╭──
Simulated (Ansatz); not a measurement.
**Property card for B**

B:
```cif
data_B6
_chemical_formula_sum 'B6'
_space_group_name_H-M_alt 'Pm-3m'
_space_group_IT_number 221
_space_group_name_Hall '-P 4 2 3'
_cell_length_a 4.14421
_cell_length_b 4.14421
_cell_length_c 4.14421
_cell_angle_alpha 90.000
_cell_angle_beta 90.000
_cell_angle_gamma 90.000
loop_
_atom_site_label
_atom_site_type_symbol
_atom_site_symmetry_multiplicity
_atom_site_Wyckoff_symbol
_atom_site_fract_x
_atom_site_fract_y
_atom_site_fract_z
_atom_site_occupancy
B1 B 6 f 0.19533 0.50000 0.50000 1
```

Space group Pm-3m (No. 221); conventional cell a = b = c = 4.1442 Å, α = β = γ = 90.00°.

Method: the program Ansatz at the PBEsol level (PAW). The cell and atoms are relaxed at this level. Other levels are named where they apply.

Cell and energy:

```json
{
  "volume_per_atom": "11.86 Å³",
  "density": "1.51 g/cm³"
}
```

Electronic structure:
╰──

Brief – Would you please repeat the entire listing, line for line?

Answer section –
Simulated (Ansatz); not a measurement.
**Property card for B**

B:
```cif
data_B6
_chemical_formula_sum 'B6'
_space_group_name_H-M_alt 'Pm-3m'
_space_group_IT_number 221
_space_group_name_Hall '-P 4 2 3'
_cell_length_a 4.14421
_cell_length_b 4.14421
_cell_length_c 4.14421
_cell_angle_alpha 90.000
_cell_angle_beta 90.000
_cell_angle_gamma 90.000
loop_
_atom_site_label
_atom_site_type_symbol
_atom_site_symmetry_multiplicity
_atom_site_Wyckoff_symbol
_atom_site_fract_x
_atom_site_fract_y
_atom_site_fract_z
_atom_site_occupancy
B1 B 6 f 0.19533 0.50000 0.50000 1
```

Space group Pm-3m (No. 221); conventional cell a = b = c = 4.1442 Å, α = β = γ = 90.00°.

Method: the program Ansatz at the PBEsol level (PAW). The cell and atoms are relaxed at this level. Other levels are named where they apply.

Cell and energy:

```json
{
  "volume_per_atom": "11.86 Å³",
  "density": "1.51 g/cm³"
}
```

Electronic structure:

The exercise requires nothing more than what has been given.